--- --- ---

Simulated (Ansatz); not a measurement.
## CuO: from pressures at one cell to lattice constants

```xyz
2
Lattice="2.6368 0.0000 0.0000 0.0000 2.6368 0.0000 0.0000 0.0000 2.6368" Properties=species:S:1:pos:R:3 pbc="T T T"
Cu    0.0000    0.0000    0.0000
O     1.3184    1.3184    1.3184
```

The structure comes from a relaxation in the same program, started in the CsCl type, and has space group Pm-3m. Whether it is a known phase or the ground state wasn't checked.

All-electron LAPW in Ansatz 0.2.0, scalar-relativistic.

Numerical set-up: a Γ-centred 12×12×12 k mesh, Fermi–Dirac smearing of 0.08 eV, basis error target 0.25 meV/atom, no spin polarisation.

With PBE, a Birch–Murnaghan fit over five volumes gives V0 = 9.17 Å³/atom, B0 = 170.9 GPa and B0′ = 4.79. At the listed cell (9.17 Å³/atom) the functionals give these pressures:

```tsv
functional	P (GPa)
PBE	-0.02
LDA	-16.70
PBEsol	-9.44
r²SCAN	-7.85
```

--- --- ---

= Exercise =
Every record needs to be written out again, exactly as it was given.

= Response area =
Simulated (Ansatz); not a measurement.
## CuO: from pressures at one cell to lattice constants

```xyz
2
Lattice="2.6368 0.0000 0.0000 0.0000 2.6368 0.0000 0.0000 0.0000 2.6368" Properties=species:S:1:pos:R:3 pbc="T T T"
Cu    0.0000    0.0000    0.0000
O     1.3184    1.3184    1.3184
```

The structure comes from a relaxation in the same program, started in the CsCl type, and has space group Pm-3m. Whether it is a known phase or the ground state wasn't checked.

All-electron LAPW in Ansatz 0.2.0, scalar-relativistic.

Numerical set-up: a Γ-centred 12×12×12 k mesh, Fermi–Dirac smearing of 0.08 eV, basis error target 0.25 meV/atom, no spin polarisation.

With PBE, a Birch–Murnaghan fit over five volumes gives V0 = 9.17 Å³/atom, B0 = 170.9 GPa and B0′ = 4.79. At the listed cell (9.17 Å³/atom) the functionals give these pressures:

```tsv
functional	P (GPa)
PBE	-0.02
LDA	-16.70
PBEsol	-9.44
r²SCAN	-7.85
```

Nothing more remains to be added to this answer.